Print the records below exactly as they appear.

DATA UNDER STUDY Start Marker

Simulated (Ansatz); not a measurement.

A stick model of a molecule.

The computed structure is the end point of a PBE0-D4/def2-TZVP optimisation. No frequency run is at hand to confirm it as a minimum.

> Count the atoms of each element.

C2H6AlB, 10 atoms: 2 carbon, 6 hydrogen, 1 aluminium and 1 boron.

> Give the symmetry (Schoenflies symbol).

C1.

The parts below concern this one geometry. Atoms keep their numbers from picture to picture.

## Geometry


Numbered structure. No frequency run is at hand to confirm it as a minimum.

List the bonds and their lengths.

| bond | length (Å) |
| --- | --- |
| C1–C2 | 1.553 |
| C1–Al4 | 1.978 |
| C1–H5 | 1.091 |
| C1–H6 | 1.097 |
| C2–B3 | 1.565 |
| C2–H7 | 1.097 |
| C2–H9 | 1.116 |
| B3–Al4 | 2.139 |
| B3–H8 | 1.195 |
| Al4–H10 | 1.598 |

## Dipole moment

DATA UNDER STUDY End Marker

TASK SOLUTION
Simulated (Ansatz); not a measurement.

A stick model of a molecule.

The computed structure is the end point of a PBE0-D4/def2-TZVP optimisation. No frequency run is at hand to confirm it as a minimum.

> Count the atoms of each element.

C2H6AlB, 10 atoms: 2 carbon, 6 hydrogen, 1 aluminium and 1 boron.

> Give the symmetry (Schoenflies symbol).

C1.

The parts below concern this one geometry. Atoms keep their numbers from picture to picture.

## Geometry


Numbered structure. No frequency run is at hand to confirm it as a minimum.

List the bonds and their lengths.

| bond | length (Å) |
| --- | --- |
| C1–C2 | 1.553 |
| C1–Al4 | 1.978 |
| C1–H5 | 1.091 |
| C1–H6 | 1.097 |
| C2–B3 | 1.565 |
| C2–H7 | 1.097 |
| C2–H9 | 1.116 |
| B3–Al4 | 2.139 |
| B3–H8 | 1.195 |
| Al4–H10 | 1.598 |

## Dipole moment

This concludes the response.